# WORK ORDER:
Starting with the line that contains "Task: Map the" and stopping after the line that contains "Task: On PAW", return each line below exactly as written, with no others.

# ENTRIES SHOWN:
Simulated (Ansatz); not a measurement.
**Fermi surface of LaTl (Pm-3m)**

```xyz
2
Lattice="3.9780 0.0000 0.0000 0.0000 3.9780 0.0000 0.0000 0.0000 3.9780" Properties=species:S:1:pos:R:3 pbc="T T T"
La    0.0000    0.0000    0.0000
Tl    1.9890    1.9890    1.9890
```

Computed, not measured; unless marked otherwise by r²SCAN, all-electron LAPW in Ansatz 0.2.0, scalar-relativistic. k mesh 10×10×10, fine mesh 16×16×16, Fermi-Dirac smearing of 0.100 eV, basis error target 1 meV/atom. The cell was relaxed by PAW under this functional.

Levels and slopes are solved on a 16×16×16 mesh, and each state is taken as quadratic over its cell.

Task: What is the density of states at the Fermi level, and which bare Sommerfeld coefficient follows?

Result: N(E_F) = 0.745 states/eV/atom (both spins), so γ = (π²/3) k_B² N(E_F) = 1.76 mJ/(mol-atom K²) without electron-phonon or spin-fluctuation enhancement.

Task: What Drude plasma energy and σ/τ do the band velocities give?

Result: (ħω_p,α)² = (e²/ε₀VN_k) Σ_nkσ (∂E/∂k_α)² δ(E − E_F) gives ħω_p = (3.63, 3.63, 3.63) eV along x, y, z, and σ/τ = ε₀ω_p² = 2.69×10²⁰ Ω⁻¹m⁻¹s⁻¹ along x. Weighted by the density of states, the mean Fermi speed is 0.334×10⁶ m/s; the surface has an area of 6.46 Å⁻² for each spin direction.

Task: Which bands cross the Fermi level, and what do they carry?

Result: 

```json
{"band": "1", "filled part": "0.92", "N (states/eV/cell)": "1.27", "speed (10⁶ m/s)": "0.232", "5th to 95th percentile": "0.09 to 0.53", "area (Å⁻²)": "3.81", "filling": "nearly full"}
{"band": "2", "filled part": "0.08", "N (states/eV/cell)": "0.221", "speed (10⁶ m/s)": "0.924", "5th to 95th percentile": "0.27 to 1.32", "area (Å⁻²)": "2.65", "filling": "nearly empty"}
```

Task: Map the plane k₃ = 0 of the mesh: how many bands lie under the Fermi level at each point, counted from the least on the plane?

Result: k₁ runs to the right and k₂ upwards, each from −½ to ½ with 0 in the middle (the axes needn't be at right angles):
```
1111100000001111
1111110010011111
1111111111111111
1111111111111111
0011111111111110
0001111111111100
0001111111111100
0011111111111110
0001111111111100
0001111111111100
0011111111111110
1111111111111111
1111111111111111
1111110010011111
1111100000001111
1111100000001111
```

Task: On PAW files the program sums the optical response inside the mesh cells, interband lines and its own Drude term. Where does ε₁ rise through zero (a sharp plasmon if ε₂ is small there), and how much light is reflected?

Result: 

# RESPONSE:
Task: Map the plane k₃ = 0 of the mesh: how many bands lie under the Fermi level at each point, counted from the least on the plane?

Result: k₁ runs to the right and k₂ upwards, each from −½ to ½ with 0 in the middle (the axes needn't be at right angles):
```
1111100000001111
1111110010011111
1111111111111111
1111111111111111
0011111111111110
0001111111111100
0001111111111100
0011111111111110
0001111111111100
0001111111111100
0011111111111110
1111111111111111
1111111111111111
1111110010011111
1111100000001111
1111100000001111
```

Task: On PAW files the program sums the optical response inside the mesh cells, interband lines and its own Drude term. Where does ε₁ rise through zero (a sharp plasmon if ε₂ is small there), and how much light is reflected?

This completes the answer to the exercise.